• [Available data]
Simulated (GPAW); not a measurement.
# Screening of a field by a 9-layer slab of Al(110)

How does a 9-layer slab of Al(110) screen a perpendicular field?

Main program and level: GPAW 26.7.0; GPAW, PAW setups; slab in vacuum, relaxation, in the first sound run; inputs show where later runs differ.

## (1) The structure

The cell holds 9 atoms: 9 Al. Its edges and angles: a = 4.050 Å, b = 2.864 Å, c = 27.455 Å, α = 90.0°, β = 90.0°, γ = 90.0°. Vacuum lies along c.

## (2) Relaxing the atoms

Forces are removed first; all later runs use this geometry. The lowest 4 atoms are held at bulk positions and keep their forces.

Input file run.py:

• [Work item]
In full and without alteration, write out the data above.

• [Problem solution]
Simulated (GPAW); not a measurement.
# Screening of a field by a 9-layer slab of Al(110)

How does a 9-layer slab of Al(110) screen a perpendicular field?

Main program and level: GPAW 26.7.0; GPAW, PAW setups; slab in vacuum, relaxation, in the first sound run; inputs show where later runs differ.

## (1) The structure

The cell holds 9 atoms: 9 Al. Its edges and angles: a = 4.050 Å, b = 2.864 Å, c = 27.455 Å, α = 90.0°, β = 90.0°, γ = 90.0°. Vacuum lies along c.

## (2) Relaxing the atoms

Forces are removed first; all later runs use this geometry. The lowest 4 atoms are held at bulk positions and keep their forces.

Input file run.py:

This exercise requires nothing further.